Work instruction:
Repeat the lines of the data that follow, please, starting at the first and stopping after the one with "Method: DFT LDA, scalar-relativistic, plane".

BEGIN

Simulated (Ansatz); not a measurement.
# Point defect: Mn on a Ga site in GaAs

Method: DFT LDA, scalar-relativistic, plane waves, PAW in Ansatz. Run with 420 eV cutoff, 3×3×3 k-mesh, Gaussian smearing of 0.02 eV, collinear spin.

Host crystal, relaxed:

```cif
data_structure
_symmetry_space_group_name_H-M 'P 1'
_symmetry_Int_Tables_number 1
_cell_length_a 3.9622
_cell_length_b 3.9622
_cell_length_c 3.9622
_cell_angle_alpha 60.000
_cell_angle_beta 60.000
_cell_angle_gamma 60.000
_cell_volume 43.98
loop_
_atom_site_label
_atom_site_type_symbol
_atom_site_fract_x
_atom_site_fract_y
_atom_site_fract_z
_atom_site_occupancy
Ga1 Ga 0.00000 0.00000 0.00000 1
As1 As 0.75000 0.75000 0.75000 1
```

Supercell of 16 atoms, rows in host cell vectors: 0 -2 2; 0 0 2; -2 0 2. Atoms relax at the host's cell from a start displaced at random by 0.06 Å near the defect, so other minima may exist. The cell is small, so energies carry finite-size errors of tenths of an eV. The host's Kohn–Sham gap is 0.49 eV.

END

Task solution:
Simulated (Ansatz); not a measurement.
# Point defect: Mn on a Ga site in GaAs

Method: DFT LDA, scalar-relativistic, plane waves, PAW in Ansatz. Run with 420 eV cutoff, 3×3×3 k-mesh, Gaussian smearing of 0.02 eV, collinear spin.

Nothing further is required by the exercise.